= Task item =
Copy exactly the lines of the material below, starting with the first and including the line that holds "### Step 2.".

= Dataset =
== Segment start ==

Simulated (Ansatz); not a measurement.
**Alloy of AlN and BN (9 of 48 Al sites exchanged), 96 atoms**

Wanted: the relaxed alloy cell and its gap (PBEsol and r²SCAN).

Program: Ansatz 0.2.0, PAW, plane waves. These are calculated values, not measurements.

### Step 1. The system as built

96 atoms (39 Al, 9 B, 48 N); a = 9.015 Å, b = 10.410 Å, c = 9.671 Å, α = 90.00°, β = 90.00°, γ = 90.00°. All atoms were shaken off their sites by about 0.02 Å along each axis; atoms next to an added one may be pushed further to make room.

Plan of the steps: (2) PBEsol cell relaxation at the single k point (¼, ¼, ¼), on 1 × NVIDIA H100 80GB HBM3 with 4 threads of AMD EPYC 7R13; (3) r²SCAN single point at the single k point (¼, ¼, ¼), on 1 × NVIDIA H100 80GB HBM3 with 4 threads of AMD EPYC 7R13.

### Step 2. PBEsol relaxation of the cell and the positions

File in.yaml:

== Segment end ==

= Written solution =
Simulated (Ansatz); not a measurement.
**Alloy of AlN and BN (9 of 48 Al sites exchanged), 96 atoms**

Wanted: the relaxed alloy cell and its gap (PBEsol and r²SCAN).

Program: Ansatz 0.2.0, PAW, plane waves. These are calculated values, not measurements.

### Step 1. The system as built

96 atoms (39 Al, 9 B, 48 N); a = 9.015 Å, b = 10.410 Å, c = 9.671 Å, α = 90.00°, β = 90.00°, γ = 90.00°. All atoms were shaken off their sites by about 0.02 Å along each axis; atoms next to an added one may be pushed further to make room.

Plan of the steps: (2) PBEsol cell relaxation at the single k point (¼, ¼, ¼), on 1 × NVIDIA H100 80GB HBM3 with 4 threads of AMD EPYC 7R13; (3) r²SCAN single point at the single k point (¼, ¼, ¼), on 1 × NVIDIA H100 80GB HBM3 with 4 threads of AMD EPYC 7R13.

### Step 2. PBEsol relaxation of the cell and the positions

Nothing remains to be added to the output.